● **Work item**: Word for word, transcribe the material below from its first line to the line with "Output of the", both included.

● **Dataset records**:
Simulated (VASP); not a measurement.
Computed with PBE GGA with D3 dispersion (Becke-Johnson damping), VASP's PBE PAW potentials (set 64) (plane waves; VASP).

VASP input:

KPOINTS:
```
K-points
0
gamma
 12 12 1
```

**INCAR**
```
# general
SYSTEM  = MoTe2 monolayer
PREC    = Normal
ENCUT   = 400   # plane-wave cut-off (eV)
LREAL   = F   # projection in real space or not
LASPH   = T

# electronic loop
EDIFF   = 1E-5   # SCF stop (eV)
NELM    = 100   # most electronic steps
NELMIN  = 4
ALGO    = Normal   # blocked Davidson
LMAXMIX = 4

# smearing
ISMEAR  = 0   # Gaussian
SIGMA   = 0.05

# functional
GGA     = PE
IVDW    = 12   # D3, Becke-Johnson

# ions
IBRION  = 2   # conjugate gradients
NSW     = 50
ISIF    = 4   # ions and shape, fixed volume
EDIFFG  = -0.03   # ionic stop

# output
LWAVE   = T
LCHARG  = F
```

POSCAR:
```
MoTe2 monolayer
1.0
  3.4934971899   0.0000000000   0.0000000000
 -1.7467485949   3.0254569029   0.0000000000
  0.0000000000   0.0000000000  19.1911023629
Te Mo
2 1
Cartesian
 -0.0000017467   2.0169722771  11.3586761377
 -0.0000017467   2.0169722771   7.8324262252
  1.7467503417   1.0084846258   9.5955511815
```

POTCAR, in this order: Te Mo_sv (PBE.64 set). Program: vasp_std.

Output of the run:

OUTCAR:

● **Exercise answer**:
Simulated (VASP); not a measurement.
Computed with PBE GGA with D3 dispersion (Becke-Johnson damping), VASP's PBE PAW potentials (set 64) (plane waves; VASP).

VASP input:

KPOINTS:
```
K-points
0
gamma
 12 12 1
```

**INCAR**
```
# general
SYSTEM  = MoTe2 monolayer
PREC    = Normal
ENCUT   = 400   # plane-wave cut-off (eV)
LREAL   = F   # projection in real space or not
LASPH   = T

# electronic loop
EDIFF   = 1E-5   # SCF stop (eV)
NELM    = 100   # most electronic steps
NELMIN  = 4
ALGO    = Normal   # blocked Davidson
LMAXMIX = 4

# smearing
ISMEAR  = 0   # Gaussian
SIGMA   = 0.05

# functional
GGA     = PE
IVDW    = 12   # D3, Becke-Johnson

# ions
IBRION  = 2   # conjugate gradients
NSW     = 50
ISIF    = 4   # ions and shape, fixed volume
EDIFFG  = -0.03   # ionic stop

# output
LWAVE   = T
LCHARG  = F
```

POSCAR:
```
MoTe2 monolayer
1.0
  3.4934971899   0.0000000000   0.0000000000
 -1.7467485949   3.0254569029   0.0000000000
  0.0000000000   0.0000000000  19.1911023629
Te Mo
2 1
Cartesian
 -0.0000017467   2.0169722771  11.3586761377
 -0.0000017467   2.0169722771   7.8324262252
  1.7467503417   1.0084846258   9.5955511815
```

POTCAR, in this order: Te Mo_sv (PBE.64 set). Program: vasp_std.

Output of the run:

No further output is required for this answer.